Recorded information:
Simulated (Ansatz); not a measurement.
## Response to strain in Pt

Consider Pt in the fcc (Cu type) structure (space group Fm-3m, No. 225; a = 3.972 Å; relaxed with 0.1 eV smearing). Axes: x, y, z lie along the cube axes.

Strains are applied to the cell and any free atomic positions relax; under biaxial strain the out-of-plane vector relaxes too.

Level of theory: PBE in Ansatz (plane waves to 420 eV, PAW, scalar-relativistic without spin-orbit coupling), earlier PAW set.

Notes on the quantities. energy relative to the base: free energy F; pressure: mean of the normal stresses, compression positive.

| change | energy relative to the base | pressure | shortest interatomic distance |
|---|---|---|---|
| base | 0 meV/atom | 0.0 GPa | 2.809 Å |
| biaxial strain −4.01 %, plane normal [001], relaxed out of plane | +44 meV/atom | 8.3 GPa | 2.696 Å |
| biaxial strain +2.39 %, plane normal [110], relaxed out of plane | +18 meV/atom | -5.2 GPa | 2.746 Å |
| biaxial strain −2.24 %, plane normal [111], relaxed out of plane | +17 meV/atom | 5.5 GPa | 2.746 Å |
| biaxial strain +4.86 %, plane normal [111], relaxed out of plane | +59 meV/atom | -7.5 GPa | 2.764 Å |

Brief: Set every record down again exactly as written.

Exercise answer:
Simulated (Ansatz); not a measurement.
## Response to strain in Pt

Consider Pt in the fcc (Cu type) structure (space group Fm-3m, No. 225; a = 3.972 Å; relaxed with 0.1 eV smearing). Axes: x, y, z lie along the cube axes.

Strains are applied to the cell and any free atomic positions relax; under biaxial strain the out-of-plane vector relaxes too.

Level of theory: PBE in Ansatz (plane waves to 420 eV, PAW, scalar-relativistic without spin-orbit coupling), earlier PAW set.

Notes on the quantities. energy relative to the base: free energy F; pressure: mean of the normal stresses, compression positive.

| change | energy relative to the base | pressure | shortest interatomic distance |
|---|---|---|---|
| base | 0 meV/atom | 0.0 GPa | 2.809 Å |
| biaxial strain −4.01 %, plane normal [001], relaxed out of plane | +44 meV/atom | 8.3 GPa | 2.696 Å |
| biaxial strain +2.39 %, plane normal [110], relaxed out of plane | +18 meV/atom | -5.2 GPa | 2.746 Å |
| biaxial strain −2.24 %, plane normal [111], relaxed out of plane | +17 meV/atom | 5.5 GPa | 2.746 Å |
| biaxial strain +4.86 %, plane normal [111], relaxed out of plane | +59 meV/atom | -7.5 GPa | 2.764 Å |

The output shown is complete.